*Work item:* Copy verbatim the material from its first line to the line that holds "For the test", including that line.

Dataset content: Begin

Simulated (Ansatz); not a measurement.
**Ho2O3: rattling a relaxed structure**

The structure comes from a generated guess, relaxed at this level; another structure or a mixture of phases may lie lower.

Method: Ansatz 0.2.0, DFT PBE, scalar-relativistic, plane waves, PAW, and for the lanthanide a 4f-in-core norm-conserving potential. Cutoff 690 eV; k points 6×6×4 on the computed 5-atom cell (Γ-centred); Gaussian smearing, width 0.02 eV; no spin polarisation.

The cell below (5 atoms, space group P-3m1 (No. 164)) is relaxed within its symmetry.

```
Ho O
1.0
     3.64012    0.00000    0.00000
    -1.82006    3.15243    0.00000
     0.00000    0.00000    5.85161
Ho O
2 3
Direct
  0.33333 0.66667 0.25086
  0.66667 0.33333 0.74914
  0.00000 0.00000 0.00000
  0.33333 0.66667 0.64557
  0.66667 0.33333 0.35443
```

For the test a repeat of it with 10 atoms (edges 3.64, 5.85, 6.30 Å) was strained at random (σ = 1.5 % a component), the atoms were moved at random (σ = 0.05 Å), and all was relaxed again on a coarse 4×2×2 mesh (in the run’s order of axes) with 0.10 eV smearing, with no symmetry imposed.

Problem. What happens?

Dataset content: End

*Written response:*
Simulated (Ansatz); not a measurement.
**Ho2O3: rattling a relaxed structure**

The structure comes from a generated guess, relaxed at this level; another structure or a mixture of phases may lie lower.

Method: Ansatz 0.2.0, DFT PBE, scalar-relativistic, plane waves, PAW, and for the lanthanide a 4f-in-core norm-conserving potential. Cutoff 690 eV; k points 6×6×4 on the computed 5-atom cell (Γ-centred); Gaussian smearing, width 0.02 eV; no spin polarisation.

The cell below (5 atoms, space group P-3m1 (No. 164)) is relaxed within its symmetry.

```
Ho O
1.0
     3.64012    0.00000    0.00000
    -1.82006    3.15243    0.00000
     0.00000    0.00000    5.85161
Ho O
2 3
Direct
  0.33333 0.66667 0.25086
  0.66667 0.33333 0.74914
  0.00000 0.00000 0.00000
  0.33333 0.66667 0.64557
  0.66667 0.33333 0.35443
```

For the test a repeat of it with 10 atoms (edges 3.64, 5.85, 6.30 Å) was strained at random (σ = 1.5 % a component), the atoms were moved at random (σ = 0.05 Å), and all was relaxed again on a coarse 4×2×2 mesh (in the run’s order of axes) with 0.10 eV smearing, with no symmetry imposed.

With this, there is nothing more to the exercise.